Work task
The records that follow are to be repeated without alteration.

================================

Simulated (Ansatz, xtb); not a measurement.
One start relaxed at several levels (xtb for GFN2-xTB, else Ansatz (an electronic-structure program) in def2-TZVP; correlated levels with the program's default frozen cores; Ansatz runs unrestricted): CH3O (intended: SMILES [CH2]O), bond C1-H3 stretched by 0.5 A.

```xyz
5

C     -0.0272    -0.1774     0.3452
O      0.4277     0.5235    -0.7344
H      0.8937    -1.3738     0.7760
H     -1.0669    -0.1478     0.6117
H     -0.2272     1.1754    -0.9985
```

================================

Exercise response
Simulated (Ansatz, xtb); not a measurement.
One start relaxed at several levels (xtb for GFN2-xTB, else Ansatz (an electronic-structure program) in def2-TZVP; correlated levels with the program's default frozen cores; Ansatz runs unrestricted): CH3O (intended: SMILES [CH2]O), bond C1-H3 stretched by 0.5 A.

```xyz
5

C     -0.0272    -0.1774     0.3452
O      0.4277     0.5235    -0.7344
H      0.8937    -1.3738     0.7760
H     -1.0669    -0.1478     0.6117
H     -0.2272     1.1754    -0.9985
```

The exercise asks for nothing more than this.